-=-=-

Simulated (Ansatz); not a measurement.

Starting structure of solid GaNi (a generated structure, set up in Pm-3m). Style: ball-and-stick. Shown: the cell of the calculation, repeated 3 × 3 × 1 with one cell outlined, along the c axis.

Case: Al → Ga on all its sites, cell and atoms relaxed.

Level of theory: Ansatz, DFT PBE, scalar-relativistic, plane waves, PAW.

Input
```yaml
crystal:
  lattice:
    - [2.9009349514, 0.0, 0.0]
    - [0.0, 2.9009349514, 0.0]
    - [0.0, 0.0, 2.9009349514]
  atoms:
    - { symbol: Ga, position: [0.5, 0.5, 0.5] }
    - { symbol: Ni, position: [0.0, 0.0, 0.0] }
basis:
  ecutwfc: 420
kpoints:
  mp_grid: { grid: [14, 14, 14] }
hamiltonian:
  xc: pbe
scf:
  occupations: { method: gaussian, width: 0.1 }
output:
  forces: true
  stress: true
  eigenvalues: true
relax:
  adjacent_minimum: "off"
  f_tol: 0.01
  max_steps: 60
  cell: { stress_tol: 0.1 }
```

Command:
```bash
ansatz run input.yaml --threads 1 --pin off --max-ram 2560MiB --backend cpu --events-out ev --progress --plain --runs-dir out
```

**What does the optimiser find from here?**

-=-=-

REQUIRED ACTION:
Nothing in the listing may be changed; retype it all exactly.

PROBLEM SOLUTION:
Simulated (Ansatz); not a measurement.

Starting structure of solid GaNi (a generated structure, set up in Pm-3m). Style: ball-and-stick. Shown: the cell of the calculation, repeated 3 × 3 × 1 with one cell outlined, along the c axis.

Case: Al → Ga on all its sites, cell and atoms relaxed.

Level of theory: Ansatz, DFT PBE, scalar-relativistic, plane waves, PAW.

Input
```yaml
crystal:
  lattice:
    - [2.9009349514, 0.0, 0.0]
    - [0.0, 2.9009349514, 0.0]
    - [0.0, 0.0, 2.9009349514]
  atoms:
    - { symbol: Ga, position: [0.5, 0.5, 0.5] }
    - { symbol: Ni, position: [0.0, 0.0, 0.0] }
basis:
  ecutwfc: 420
kpoints:
  mp_grid: { grid: [14, 14, 14] }
hamiltonian:
  xc: pbe
scf:
  occupations: { method: gaussian, width: 0.1 }
output:
  forces: true
  stress: true
  eigenvalues: true
relax:
  adjacent_minimum: "off"
  f_tol: 0.01
  max_steps: 60
  cell: { stress_tol: 0.1 }
```

Command:
```bash
ansatz run input.yaml --threads 1 --pin off --max-ram 2560MiB --backend cpu --events-out ev --progress --plain --runs-dir out
```

**What does the optimiser find from here?**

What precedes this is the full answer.